* _Records provided_
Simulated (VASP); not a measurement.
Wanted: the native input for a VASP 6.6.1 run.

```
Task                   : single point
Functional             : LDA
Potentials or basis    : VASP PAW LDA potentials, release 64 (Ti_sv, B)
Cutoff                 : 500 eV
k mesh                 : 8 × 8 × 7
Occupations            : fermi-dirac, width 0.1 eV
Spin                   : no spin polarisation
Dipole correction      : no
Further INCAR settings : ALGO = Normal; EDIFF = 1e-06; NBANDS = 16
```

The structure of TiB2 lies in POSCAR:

* _Task item_
Every entry must appear again in the answer, exactly as written.

* _Worked solution_
Simulated (VASP); not a measurement.
Wanted: the native input for a VASP 6.6.1 run.

```
Task                   : single point
Functional             : LDA
Potentials or basis    : VASP PAW LDA potentials, release 64 (Ti_sv, B)
Cutoff                 : 500 eV
k mesh                 : 8 × 8 × 7
Occupations            : fermi-dirac, width 0.1 eV
Spin                   : no spin polarisation
Dipole correction      : no
Further INCAR settings : ALGO = Normal; EDIFF = 1e-06; NBANDS = 16
```

The structure of TiB2 lies in POSCAR:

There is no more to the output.